[Assignment]: With no words added or dropped, transcribe the listing that follows.

[Stored data]:

****

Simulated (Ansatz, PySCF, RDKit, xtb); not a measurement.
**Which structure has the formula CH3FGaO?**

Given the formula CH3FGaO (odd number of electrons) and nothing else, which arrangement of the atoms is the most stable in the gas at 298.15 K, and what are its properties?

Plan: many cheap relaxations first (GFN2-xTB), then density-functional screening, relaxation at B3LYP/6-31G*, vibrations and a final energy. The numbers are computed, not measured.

****

[Task solution]:
Simulated (Ansatz, PySCF, RDKit, xtb); not a measurement.
**Which structure has the formula CH3FGaO?**

Given the formula CH3FGaO (odd number of electrons) and nothing else, which arrangement of the atoms is the most stable in the gas at 298.15 K, and what are its properties?

Plan: many cheap relaxations first (GFN2-xTB), then density-functional screening, relaxation at B3LYP/6-31G*, vibrations and a final energy. The numbers are computed, not measured.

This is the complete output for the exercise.